RECORDS PROVIDED =>
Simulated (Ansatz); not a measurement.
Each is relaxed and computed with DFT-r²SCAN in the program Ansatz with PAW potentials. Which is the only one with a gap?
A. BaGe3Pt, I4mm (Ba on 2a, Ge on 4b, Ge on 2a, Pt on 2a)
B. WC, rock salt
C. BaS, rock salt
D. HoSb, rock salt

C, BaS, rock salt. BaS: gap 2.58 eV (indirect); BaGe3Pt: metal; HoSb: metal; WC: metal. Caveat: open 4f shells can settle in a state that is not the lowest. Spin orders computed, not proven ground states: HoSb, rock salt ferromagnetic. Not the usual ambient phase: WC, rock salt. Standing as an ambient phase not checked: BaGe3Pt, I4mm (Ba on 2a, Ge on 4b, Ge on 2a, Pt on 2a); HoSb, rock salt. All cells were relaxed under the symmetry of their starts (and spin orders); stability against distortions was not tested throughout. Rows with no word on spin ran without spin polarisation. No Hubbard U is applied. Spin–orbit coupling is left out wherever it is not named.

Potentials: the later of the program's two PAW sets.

ASSIGNMENT =>
Each entry must be printed again exactly as given.

PROBLEM SOLUTION =>
Simulated (Ansatz); not a measurement.
Each is relaxed and computed with DFT-r²SCAN in the program Ansatz with PAW potentials. Which is the only one with a gap?
A. BaGe3Pt, I4mm (Ba on 2a, Ge on 4b, Ge on 2a, Pt on 2a)
B. WC, rock salt
C. BaS, rock salt
D. HoSb, rock salt

C, BaS, rock salt. BaS: gap 2.58 eV (indirect); BaGe3Pt: metal; HoSb: metal; WC: metal. Caveat: open 4f shells can settle in a state that is not the lowest. Spin orders computed, not proven ground states: HoSb, rock salt ferromagnetic. Not the usual ambient phase: WC, rock salt. Standing as an ambient phase not checked: BaGe3Pt, I4mm (Ba on 2a, Ge on 4b, Ge on 2a, Pt on 2a); HoSb, rock salt. All cells were relaxed under the symmetry of their starts (and spin orders); stability against distortions was not tested throughout. Rows with no word on spin ran without spin polarisation. No Hubbard U is applied. Spin–orbit coupling is left out wherever it is not named.

Potentials: the later of the program's two PAW sets.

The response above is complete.